ASSIGNED TASK: Down to the last line, repeat the entries exactly.

ENTRIES SHOWN:
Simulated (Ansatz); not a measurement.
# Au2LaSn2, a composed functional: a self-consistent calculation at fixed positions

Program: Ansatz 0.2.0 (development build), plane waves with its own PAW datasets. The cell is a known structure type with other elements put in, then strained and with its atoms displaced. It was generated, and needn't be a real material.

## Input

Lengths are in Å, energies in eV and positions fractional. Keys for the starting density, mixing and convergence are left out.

YOUR SOLUTION:
Simulated (Ansatz); not a measurement.
# Au2LaSn2, a composed functional: a self-consistent calculation at fixed positions

Program: Ansatz 0.2.0 (development build), plane waves with its own PAW datasets. The cell is a known structure type with other elements put in, then strained and with its atoms displaced. It was generated, and needn't be a real material.

## Input

Lengths are in Å, energies in eV and positions fractional. Keys for the starting density, mixing and convergence are left out.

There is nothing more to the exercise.